• WORK REQUEST
Print this span of the material below exactly: the line with "System: C (C2/m, 2 atoms in the cell).", the line with "Method: DFT PBEsol+D3(BJ), scalar-relativistic, plane", and every line between them, but nothing else.

################

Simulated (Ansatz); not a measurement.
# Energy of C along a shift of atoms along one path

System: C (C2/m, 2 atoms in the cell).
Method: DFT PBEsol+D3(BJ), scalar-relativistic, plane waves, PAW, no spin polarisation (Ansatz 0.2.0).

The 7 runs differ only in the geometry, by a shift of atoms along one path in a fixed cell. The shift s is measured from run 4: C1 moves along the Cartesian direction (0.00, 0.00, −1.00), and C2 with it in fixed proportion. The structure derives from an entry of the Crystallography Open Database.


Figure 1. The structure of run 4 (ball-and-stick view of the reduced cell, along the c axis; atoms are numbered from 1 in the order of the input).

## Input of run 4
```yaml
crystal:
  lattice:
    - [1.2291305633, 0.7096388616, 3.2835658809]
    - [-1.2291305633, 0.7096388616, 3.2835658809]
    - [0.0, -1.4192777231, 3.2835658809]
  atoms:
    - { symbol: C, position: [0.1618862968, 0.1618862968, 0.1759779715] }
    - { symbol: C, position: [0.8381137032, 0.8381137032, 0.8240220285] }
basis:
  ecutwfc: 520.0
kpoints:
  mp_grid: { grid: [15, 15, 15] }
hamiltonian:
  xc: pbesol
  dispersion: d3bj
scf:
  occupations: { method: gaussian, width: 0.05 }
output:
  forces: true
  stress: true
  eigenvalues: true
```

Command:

################

• EXERCISE ANSWER
System: C (C2/m, 2 atoms in the cell).
Method: DFT PBEsol+D3(BJ), scalar-relativistic, plane waves, PAW, no spin polarisation (Ansatz 0.2.0).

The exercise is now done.